> **Source material**
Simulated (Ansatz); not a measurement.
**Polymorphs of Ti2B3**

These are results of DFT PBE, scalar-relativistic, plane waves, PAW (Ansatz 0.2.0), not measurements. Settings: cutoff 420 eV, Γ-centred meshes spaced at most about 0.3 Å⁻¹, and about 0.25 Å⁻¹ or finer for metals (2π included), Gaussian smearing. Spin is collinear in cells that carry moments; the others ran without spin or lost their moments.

> **Action item**
Could you retype the entire listing exactly?

> **Solution**
Simulated (Ansatz); not a measurement.
**Polymorphs of Ti2B3**

These are results of DFT PBE, scalar-relativistic, plane waves, PAW (Ansatz 0.2.0), not measurements. Settings: cutoff 420 eV, Γ-centred meshes spaced at most about 0.3 Å⁻¹, and about 0.25 Å⁻¹ or finer for metals (2π included), Gaussian smearing. Spin is collinear in cells that carry moments; the others ran without spin or lost their moments.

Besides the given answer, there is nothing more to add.